#### [Assignment]
Give back every record below precisely as written.

#### [Record excerpts]
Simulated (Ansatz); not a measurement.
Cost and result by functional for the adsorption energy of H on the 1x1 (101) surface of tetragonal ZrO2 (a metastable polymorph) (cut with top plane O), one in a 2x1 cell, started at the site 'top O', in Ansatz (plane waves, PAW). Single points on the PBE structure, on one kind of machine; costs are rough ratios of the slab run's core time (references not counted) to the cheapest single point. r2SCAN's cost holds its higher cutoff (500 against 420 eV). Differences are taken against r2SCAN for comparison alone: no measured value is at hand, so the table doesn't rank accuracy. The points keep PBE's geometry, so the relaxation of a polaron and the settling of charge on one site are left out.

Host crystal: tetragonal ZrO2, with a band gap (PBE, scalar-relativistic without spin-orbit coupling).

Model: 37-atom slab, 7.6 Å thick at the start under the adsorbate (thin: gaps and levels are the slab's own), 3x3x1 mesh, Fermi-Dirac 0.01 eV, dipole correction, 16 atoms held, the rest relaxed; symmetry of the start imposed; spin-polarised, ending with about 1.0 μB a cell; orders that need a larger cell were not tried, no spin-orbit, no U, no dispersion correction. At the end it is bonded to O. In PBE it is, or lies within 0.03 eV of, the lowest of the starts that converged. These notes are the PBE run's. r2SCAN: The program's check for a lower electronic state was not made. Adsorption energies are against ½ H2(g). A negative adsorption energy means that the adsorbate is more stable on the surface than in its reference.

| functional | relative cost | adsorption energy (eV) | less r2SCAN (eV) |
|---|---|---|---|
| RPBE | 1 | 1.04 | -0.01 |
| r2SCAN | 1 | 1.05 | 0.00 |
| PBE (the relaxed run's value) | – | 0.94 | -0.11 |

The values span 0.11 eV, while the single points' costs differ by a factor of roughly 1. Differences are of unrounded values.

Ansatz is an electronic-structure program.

#### [Response box]
Simulated (Ansatz); not a measurement.
Cost and result by functional for the adsorption energy of H on the 1x1 (101) surface of tetragonal ZrO2 (a metastable polymorph) (cut with top plane O), one in a 2x1 cell, started at the site 'top O', in Ansatz (plane waves, PAW). Single points on the PBE structure, on one kind of machine; costs are rough ratios of the slab run's core time (references not counted) to the cheapest single point. r2SCAN's cost holds its higher cutoff (500 against 420 eV). Differences are taken against r2SCAN for comparison alone: no measured value is at hand, so the table doesn't rank accuracy. The points keep PBE's geometry, so the relaxation of a polaron and the settling of charge on one site are left out.

Host crystal: tetragonal ZrO2, with a band gap (PBE, scalar-relativistic without spin-orbit coupling).

Model: 37-atom slab, 7.6 Å thick at the start under the adsorbate (thin: gaps and levels are the slab's own), 3x3x1 mesh, Fermi-Dirac 0.01 eV, dipole correction, 16 atoms held, the rest relaxed; symmetry of the start imposed; spin-polarised, ending with about 1.0 μB a cell; orders that need a larger cell were not tried, no spin-orbit, no U, no dispersion correction. At the end it is bonded to O. In PBE it is, or lies within 0.03 eV of, the lowest of the starts that converged. These notes are the PBE run's. r2SCAN: The program's check for a lower electronic state was not made. Adsorption energies are against ½ H2(g). A negative adsorption energy means that the adsorbate is more stable on the surface than in its reference.

| functional | relative cost | adsorption energy (eV) | less r2SCAN (eV) |
|---|---|---|---|
| RPBE | 1 | 1.04 | -0.01 |
| r2SCAN | 1 | 1.05 | 0.00 |
| PBE (the relaxed run's value) | – | 0.94 | -0.11 |

The values span 0.11 eV, while the single points' costs differ by a factor of roughly 1. Differences are of unrounded values.

Ansatz is an electronic-structure program.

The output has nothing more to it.